Work task
Your answer should be the full listing, copied word for word.

Information shown
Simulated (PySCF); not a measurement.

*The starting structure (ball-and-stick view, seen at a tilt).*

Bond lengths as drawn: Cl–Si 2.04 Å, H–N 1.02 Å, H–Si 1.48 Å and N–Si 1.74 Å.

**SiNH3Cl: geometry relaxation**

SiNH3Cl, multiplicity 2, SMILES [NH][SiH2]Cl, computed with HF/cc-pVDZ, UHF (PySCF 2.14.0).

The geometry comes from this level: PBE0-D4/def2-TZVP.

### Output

Exercise result
Simulated (PySCF); not a measurement.

*The starting structure (ball-and-stick view, seen at a tilt).*

Bond lengths as drawn: Cl–Si 2.04 Å, H–N 1.02 Å, H–Si 1.48 Å and N–Si 1.74 Å.

**SiNH3Cl: geometry relaxation**

SiNH3Cl, multiplicity 2, SMILES [NH][SiH2]Cl, computed with HF/cc-pVDZ, UHF (PySCF 2.14.0).

The geometry comes from this level: PBE0-D4/def2-TZVP.

### Output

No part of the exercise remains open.